§ WORK TASK:
From the first line of the data below, copy each line up to the one containing "- Spin: not polarised", and include that line too.

§ DATA SUPPLIED:
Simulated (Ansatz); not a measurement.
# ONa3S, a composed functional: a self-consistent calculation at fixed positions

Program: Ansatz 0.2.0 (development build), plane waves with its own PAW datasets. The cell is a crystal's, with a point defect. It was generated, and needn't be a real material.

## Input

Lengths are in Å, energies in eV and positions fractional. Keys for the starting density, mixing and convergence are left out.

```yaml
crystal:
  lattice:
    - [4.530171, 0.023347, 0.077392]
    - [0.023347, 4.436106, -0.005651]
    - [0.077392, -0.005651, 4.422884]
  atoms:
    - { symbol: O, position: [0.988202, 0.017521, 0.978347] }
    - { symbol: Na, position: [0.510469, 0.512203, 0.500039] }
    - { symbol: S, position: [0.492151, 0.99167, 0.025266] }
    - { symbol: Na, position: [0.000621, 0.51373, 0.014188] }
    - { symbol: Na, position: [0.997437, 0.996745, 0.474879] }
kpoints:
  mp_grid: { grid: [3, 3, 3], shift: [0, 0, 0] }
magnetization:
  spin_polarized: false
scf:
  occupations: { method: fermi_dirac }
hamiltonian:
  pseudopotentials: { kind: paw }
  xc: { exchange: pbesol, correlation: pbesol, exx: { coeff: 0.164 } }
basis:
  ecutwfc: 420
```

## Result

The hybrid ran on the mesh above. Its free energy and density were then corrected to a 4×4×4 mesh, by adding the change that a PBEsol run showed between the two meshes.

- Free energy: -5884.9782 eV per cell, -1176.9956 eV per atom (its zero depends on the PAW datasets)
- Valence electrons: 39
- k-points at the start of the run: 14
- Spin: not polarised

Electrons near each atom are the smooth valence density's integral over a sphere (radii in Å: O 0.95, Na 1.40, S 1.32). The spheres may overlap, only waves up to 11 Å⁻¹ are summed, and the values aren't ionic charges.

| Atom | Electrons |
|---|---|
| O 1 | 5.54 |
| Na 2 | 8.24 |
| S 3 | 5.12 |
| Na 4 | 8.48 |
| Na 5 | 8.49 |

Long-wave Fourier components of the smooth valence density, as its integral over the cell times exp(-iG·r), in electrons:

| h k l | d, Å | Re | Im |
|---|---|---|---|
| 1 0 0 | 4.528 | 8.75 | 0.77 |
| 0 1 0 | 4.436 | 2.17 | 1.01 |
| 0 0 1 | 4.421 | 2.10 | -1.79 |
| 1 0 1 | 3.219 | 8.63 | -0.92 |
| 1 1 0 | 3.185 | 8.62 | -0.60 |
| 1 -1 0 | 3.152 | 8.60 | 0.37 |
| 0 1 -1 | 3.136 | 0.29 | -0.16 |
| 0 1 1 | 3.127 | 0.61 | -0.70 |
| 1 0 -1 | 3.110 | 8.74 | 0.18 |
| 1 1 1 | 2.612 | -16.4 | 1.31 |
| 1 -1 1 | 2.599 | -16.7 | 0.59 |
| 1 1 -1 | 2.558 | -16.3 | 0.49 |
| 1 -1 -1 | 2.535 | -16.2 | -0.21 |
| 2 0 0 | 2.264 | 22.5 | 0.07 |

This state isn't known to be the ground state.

§ EXPECTED ANSWER:
Simulated (Ansatz); not a measurement.
# ONa3S, a composed functional: a self-consistent calculation at fixed positions

Program: Ansatz 0.2.0 (development build), plane waves with its own PAW datasets. The cell is a crystal's, with a point defect. It was generated, and needn't be a real material.

## Input

Lengths are in Å, energies in eV and positions fractional. Keys for the starting density, mixing and convergence are left out.

```yaml
crystal:
  lattice:
    - [4.530171, 0.023347, 0.077392]
    - [0.023347, 4.436106, -0.005651]
    - [0.077392, -0.005651, 4.422884]
  atoms:
    - { symbol: O, position: [0.988202, 0.017521, 0.978347] }
    - { symbol: Na, position: [0.510469, 0.512203, 0.500039] }
    - { symbol: S, position: [0.492151, 0.99167, 0.025266] }
    - { symbol: Na, position: [0.000621, 0.51373, 0.014188] }
    - { symbol: Na, position: [0.997437, 0.996745, 0.474879] }
kpoints:
  mp_grid: { grid: [3, 3, 3], shift: [0, 0, 0] }
magnetization:
  spin_polarized: false
scf:
  occupations: { method: fermi_dirac }
hamiltonian:
  pseudopotentials: { kind: paw }
  xc: { exchange: pbesol, correlation: pbesol, exx: { coeff: 0.164 } }
basis:
  ecutwfc: 420
```

## Result

The hybrid ran on the mesh above. Its free energy and density were then corrected to a 4×4×4 mesh, by adding the change that a PBEsol run showed between the two meshes.

- Free energy: -5884.9782 eV per cell, -1176.9956 eV per atom (its zero depends on the PAW datasets)
- Valence electrons: 39
- k-points at the start of the run: 14
- Spin: not polarised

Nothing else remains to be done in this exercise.